- [ACTIVITY] The goal is to restate all of the records below word for word.

- [RECORD SET]
---*---

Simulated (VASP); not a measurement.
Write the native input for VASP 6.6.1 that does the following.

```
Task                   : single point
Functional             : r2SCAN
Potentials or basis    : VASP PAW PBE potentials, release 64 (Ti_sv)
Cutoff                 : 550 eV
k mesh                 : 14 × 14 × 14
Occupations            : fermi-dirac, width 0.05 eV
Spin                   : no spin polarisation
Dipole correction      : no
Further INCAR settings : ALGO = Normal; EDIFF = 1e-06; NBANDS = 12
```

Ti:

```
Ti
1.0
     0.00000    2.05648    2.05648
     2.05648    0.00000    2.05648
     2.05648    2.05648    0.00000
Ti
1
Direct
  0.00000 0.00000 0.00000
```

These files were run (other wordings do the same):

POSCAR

---*---

- [REPLY]
Simulated (VASP); not a measurement.
Write the native input for VASP 6.6.1 that does the following.

```
Task                   : single point
Functional             : r2SCAN
Potentials or basis    : VASP PAW PBE potentials, release 64 (Ti_sv)
Cutoff                 : 550 eV
k mesh                 : 14 × 14 × 14
Occupations            : fermi-dirac, width 0.05 eV
Spin                   : no spin polarisation
Dipole correction      : no
Further INCAR settings : ALGO = Normal; EDIFF = 1e-06; NBANDS = 12
```

Ti:

```
Ti
1.0
     0.00000    2.05648    2.05648
     2.05648    0.00000    2.05648
     2.05648    2.05648    0.00000
Ti
1
Direct
  0.00000 0.00000 0.00000
```

These files were run (other wordings do the same):

POSCAR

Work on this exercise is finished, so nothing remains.